• _Action item_
Once you reach the line containing "The cell holds" in the data below, restate each line word for word up to and including the one containing "The cell was".

• _Data under study_
Segment Open

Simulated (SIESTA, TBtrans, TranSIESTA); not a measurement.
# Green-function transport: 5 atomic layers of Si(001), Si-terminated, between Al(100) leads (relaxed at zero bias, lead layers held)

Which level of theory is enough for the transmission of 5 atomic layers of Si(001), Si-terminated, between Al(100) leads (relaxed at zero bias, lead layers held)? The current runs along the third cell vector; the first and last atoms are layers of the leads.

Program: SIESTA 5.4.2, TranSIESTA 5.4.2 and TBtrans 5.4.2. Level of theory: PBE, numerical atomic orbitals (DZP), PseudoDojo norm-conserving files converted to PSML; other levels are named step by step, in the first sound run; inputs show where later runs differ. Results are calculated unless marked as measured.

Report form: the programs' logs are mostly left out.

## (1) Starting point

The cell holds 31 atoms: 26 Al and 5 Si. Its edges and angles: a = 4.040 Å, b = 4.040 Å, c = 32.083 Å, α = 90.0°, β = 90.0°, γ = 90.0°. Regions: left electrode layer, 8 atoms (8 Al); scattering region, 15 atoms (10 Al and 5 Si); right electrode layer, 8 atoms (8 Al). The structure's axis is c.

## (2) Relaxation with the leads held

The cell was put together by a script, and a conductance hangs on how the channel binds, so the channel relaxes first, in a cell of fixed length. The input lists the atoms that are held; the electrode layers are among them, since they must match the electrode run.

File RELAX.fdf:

Segment Closed

• _Worked solution_
The cell holds 31 atoms: 26 Al and 5 Si. Its edges and angles: a = 4.040 Å, b = 4.040 Å, c = 32.083 Å, α = 90.0°, β = 90.0°, γ = 90.0°. Regions: left electrode layer, 8 atoms (8 Al); scattering region, 15 atoms (10 Al and 5 Si); right electrode layer, 8 atoms (8 Al). The structure's axis is c.

## (2) Relaxation with the leads held

The cell was put together by a script, and a conductance hangs on how the channel binds, so the channel relaxes first, in a cell of fixed length. The input lists the atoms that are held; the electrode layers are among them, since they must match the electrode run.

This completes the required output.